·····

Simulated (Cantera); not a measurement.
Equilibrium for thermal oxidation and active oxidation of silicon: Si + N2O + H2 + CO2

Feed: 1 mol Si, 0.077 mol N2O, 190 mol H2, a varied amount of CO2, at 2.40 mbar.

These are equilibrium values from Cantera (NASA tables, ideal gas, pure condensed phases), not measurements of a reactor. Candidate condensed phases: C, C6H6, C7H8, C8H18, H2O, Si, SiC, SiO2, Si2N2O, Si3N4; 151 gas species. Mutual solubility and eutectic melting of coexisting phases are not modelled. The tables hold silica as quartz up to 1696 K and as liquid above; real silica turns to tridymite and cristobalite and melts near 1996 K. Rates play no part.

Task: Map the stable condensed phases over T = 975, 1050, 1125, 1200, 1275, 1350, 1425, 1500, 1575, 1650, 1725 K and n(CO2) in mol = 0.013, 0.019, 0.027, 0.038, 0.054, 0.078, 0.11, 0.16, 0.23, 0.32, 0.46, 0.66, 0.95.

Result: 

·····

→ **Task item**:
Each of the lines above should be printed again precisely as it reads.

→ **Your response**:
Simulated (Cantera); not a measurement.
Equilibrium for thermal oxidation and active oxidation of silicon: Si + N2O + H2 + CO2

Feed: 1 mol Si, 0.077 mol N2O, 190 mol H2, a varied amount of CO2, at 2.40 mbar.

These are equilibrium values from Cantera (NASA tables, ideal gas, pure condensed phases), not measurements of a reactor. Candidate condensed phases: C, C6H6, C7H8, C8H18, H2O, Si, SiC, SiO2, Si2N2O, Si3N4; 151 gas species. Mutual solubility and eutectic melting of coexisting phases are not modelled. The tables hold silica as quartz up to 1696 K and as liquid above; real silica turns to tridymite and cristobalite and melts near 1996 K. Rates play no part.

Task: Map the stable condensed phases over T = 975, 1050, 1125, 1200, 1275, 1350, 1425, 1500, 1575, 1650, 1725 K and n(CO2) in mol = 0.013, 0.019, 0.027, 0.038, 0.054, 0.078, 0.11, 0.16, 0.23, 0.32, 0.46, 0.66, 0.95.

Result: 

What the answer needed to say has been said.